__Stored data__

────

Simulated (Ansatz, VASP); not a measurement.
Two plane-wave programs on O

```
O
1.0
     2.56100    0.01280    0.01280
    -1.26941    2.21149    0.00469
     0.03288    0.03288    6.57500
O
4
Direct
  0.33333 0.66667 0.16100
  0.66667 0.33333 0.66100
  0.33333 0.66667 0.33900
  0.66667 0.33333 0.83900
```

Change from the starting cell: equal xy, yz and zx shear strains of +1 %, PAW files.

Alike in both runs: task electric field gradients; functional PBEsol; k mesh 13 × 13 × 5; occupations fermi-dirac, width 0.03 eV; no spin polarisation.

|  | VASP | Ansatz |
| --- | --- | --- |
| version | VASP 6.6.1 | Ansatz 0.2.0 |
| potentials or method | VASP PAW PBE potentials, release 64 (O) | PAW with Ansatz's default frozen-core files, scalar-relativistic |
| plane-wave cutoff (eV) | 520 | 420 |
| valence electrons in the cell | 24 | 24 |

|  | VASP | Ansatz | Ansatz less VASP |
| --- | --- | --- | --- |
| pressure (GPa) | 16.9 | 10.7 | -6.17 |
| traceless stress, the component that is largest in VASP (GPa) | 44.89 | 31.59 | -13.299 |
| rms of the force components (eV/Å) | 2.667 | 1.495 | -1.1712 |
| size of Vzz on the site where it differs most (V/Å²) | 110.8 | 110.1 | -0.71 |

────

__Assignment__
Starting at the line above that holds "31.59 | -13.299 |" and ending at the line that holds "1.495 | -1.1712 |", transcribe each line exactly and include no other lines.

__Exercise answer__
| traceless stress, the component that is largest in VASP (GPa) | 44.89 | 31.59 | -13.299 |
| rms of the force components (eV/Å) | 2.667 | 1.495 | -1.1712 |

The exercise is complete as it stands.